--- Supplied records Enclosed Below ---

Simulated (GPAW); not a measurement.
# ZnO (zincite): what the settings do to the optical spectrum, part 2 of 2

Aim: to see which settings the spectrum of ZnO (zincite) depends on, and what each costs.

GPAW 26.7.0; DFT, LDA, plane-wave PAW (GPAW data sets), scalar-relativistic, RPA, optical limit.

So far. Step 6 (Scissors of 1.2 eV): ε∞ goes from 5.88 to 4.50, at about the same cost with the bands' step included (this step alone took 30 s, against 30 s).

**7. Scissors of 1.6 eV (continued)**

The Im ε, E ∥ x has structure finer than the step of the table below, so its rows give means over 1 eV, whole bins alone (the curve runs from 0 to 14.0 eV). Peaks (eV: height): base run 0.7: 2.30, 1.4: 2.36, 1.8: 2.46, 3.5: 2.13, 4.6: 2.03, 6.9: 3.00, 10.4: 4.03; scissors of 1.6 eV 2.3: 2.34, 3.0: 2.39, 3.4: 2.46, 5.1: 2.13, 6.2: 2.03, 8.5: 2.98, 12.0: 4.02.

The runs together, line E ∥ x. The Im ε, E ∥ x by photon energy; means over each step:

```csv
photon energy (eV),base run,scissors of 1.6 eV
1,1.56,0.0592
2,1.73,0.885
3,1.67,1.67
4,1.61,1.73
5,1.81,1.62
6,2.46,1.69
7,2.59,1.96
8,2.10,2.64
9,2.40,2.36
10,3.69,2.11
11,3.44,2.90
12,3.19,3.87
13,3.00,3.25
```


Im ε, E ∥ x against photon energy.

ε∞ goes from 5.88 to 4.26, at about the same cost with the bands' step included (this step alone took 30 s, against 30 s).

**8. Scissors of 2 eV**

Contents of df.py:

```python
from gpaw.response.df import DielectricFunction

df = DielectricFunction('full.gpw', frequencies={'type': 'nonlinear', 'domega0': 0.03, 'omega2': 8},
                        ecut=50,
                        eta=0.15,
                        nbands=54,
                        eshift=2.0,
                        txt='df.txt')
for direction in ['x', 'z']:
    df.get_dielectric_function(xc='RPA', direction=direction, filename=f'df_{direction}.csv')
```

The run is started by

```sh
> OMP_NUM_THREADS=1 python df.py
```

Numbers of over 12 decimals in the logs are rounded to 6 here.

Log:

--- End of Enclosed Supplied records ---

Work request: Exact duplication is required for the lines above, from the line that contains "# ZnO (zincite): what" to the line that contains "GPAW 26.7.0; DFT, LDA, plane-wave", inclusive; omit all others.

Answer section:
# ZnO (zincite): what the settings do to the optical spectrum, part 2 of 2

Aim: to see which settings the spectrum of ZnO (zincite) depends on, and what each costs.

GPAW 26.7.0; DFT, LDA, plane-wave PAW (GPAW data sets), scalar-relativistic, RPA, optical limit.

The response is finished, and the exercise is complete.